···

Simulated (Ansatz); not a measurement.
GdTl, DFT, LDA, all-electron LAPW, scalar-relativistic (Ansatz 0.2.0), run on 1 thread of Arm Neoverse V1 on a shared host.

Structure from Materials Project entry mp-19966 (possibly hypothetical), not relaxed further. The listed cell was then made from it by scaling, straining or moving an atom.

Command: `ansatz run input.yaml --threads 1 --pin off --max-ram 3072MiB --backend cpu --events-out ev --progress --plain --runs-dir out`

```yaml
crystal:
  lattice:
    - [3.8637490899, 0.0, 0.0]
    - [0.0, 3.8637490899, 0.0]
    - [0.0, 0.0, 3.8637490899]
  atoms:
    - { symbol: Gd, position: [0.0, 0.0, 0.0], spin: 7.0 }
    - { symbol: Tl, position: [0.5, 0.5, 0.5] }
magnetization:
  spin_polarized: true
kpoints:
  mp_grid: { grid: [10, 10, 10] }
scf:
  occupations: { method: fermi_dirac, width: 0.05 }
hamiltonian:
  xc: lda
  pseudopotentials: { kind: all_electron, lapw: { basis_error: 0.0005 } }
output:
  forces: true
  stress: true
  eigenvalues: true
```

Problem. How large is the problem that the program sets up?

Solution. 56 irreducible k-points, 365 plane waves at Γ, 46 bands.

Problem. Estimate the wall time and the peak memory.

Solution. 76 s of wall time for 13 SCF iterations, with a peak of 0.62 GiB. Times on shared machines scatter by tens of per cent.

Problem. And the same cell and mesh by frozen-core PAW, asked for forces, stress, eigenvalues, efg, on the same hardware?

···

WORK REQUEST
Copy out the entries above exactly as given, starting at the top and ending with the line containing "Problem. How large"; include both and nothing more.

EXERCISE ANSWER
Simulated (Ansatz); not a measurement.
GdTl, DFT, LDA, all-electron LAPW, scalar-relativistic (Ansatz 0.2.0), run on 1 thread of Arm Neoverse V1 on a shared host.

Structure from Materials Project entry mp-19966 (possibly hypothetical), not relaxed further. The listed cell was then made from it by scaling, straining or moving an atom.

Command: `ansatz run input.yaml --threads 1 --pin off --max-ram 3072MiB --backend cpu --events-out ev --progress --plain --runs-dir out`

```yaml
crystal:
  lattice:
    - [3.8637490899, 0.0, 0.0]
    - [0.0, 3.8637490899, 0.0]
    - [0.0, 0.0, 3.8637490899]
  atoms:
    - { symbol: Gd, position: [0.0, 0.0, 0.0], spin: 7.0 }
    - { symbol: Tl, position: [0.5, 0.5, 0.5] }
magnetization:
  spin_polarized: true
kpoints:
  mp_grid: { grid: [10, 10, 10] }
scf:
  occupations: { method: fermi_dirac, width: 0.05 }
hamiltonian:
  xc: lda
  pseudopotentials: { kind: all_electron, lapw: { basis_error: 0.0005 } }
output:
  forces: true
  stress: true
  eigenvalues: true
```

Problem. How large is the problem that the program sets up?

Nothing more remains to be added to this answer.